(Work task): Up to and including the line with "- Spin: spinor", reproduce the listing below exactly, beginning at its first line.

*** Opening Listed entries ***
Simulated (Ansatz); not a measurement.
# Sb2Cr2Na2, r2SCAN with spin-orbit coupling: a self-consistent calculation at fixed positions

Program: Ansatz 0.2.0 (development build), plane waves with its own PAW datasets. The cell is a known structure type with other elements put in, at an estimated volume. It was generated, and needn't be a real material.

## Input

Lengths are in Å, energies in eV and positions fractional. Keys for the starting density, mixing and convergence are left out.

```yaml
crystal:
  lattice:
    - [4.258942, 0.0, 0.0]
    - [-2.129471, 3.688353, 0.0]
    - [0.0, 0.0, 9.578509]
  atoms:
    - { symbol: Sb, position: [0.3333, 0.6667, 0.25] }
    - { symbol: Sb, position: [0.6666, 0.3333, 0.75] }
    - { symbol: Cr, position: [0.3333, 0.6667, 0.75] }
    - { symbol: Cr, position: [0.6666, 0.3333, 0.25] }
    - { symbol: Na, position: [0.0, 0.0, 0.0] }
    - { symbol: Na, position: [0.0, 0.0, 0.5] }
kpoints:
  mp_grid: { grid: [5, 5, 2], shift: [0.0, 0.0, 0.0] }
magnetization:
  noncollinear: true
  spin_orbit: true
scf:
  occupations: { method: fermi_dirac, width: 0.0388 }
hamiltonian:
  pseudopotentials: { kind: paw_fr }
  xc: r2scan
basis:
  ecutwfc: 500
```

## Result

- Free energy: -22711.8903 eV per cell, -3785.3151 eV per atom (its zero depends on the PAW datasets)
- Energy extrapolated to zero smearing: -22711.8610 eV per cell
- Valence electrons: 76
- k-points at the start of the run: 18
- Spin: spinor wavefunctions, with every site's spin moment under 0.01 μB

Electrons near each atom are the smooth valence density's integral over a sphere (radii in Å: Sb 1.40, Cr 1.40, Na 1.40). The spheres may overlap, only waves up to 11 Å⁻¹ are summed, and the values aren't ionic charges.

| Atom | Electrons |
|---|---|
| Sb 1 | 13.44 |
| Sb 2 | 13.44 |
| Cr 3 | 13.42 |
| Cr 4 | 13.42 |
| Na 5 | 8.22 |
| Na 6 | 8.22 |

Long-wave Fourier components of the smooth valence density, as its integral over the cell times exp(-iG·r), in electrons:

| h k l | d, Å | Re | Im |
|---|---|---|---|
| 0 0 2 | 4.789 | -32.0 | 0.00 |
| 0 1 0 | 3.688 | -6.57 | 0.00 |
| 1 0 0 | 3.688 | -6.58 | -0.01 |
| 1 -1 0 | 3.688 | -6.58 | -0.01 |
*** Closing Listed entries ***

(Exercise response):
Simulated (Ansatz); not a measurement.
# Sb2Cr2Na2, r2SCAN with spin-orbit coupling: a self-consistent calculation at fixed positions

Program: Ansatz 0.2.0 (development build), plane waves with its own PAW datasets. The cell is a known structure type with other elements put in, at an estimated volume. It was generated, and needn't be a real material.

## Input

Lengths are in Å, energies in eV and positions fractional. Keys for the starting density, mixing and convergence are left out.

```yaml
crystal:
  lattice:
    - [4.258942, 0.0, 0.0]
    - [-2.129471, 3.688353, 0.0]
    - [0.0, 0.0, 9.578509]
  atoms:
    - { symbol: Sb, position: [0.3333, 0.6667, 0.25] }
    - { symbol: Sb, position: [0.6666, 0.3333, 0.75] }
    - { symbol: Cr, position: [0.3333, 0.6667, 0.75] }
    - { symbol: Cr, position: [0.6666, 0.3333, 0.25] }
    - { symbol: Na, position: [0.0, 0.0, 0.0] }
    - { symbol: Na, position: [0.0, 0.0, 0.5] }
kpoints:
  mp_grid: { grid: [5, 5, 2], shift: [0.0, 0.0, 0.0] }
magnetization:
  noncollinear: true
  spin_orbit: true
scf:
  occupations: { method: fermi_dirac, width: 0.0388 }
hamiltonian:
  pseudopotentials: { kind: paw_fr }
  xc: r2scan
basis:
  ecutwfc: 500
```

## Result

- Free energy: -22711.8903 eV per cell, -3785.3151 eV per atom (its zero depends on the PAW datasets)
- Energy extrapolated to zero smearing: -22711.8610 eV per cell
- Valence electrons: 76
- k-points at the start of the run: 18
- Spin: spinor wavefunctions, with every site's spin moment under 0.01 μB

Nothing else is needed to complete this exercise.